○ ○ ○
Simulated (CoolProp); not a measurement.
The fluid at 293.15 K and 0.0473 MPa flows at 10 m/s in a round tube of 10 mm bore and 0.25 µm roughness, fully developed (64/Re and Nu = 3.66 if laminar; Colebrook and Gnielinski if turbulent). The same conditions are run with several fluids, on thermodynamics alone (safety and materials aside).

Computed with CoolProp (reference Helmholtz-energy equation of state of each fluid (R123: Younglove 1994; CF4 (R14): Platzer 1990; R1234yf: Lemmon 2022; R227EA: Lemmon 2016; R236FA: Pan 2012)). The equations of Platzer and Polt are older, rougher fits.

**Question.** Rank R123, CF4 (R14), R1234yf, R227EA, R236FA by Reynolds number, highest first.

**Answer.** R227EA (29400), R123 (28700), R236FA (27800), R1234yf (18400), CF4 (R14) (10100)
○ ○ ○

WORK REQUEST: Restate each record above exactly, leaving nothing out.

ANSWER AREA:
Simulated (CoolProp); not a measurement.
The fluid at 293.15 K and 0.0473 MPa flows at 10 m/s in a round tube of 10 mm bore and 0.25 µm roughness, fully developed (64/Re and Nu = 3.66 if laminar; Colebrook and Gnielinski if turbulent). The same conditions are run with several fluids, on thermodynamics alone (safety and materials aside).

Computed with CoolProp (reference Helmholtz-energy equation of state of each fluid (R123: Younglove 1994; CF4 (R14): Platzer 1990; R1234yf: Lemmon 2022; R227EA: Lemmon 2016; R236FA: Pan 2012)). The equations of Platzer and Polt are older, rougher fits.

**Question.** Rank R123, CF4 (R14), R1234yf, R227EA, R236FA by Reynolds number, highest first.

**Answer.** R227EA (29400), R123 (28700), R236FA (27800), R1234yf (18400), CF4 (R14) (10100)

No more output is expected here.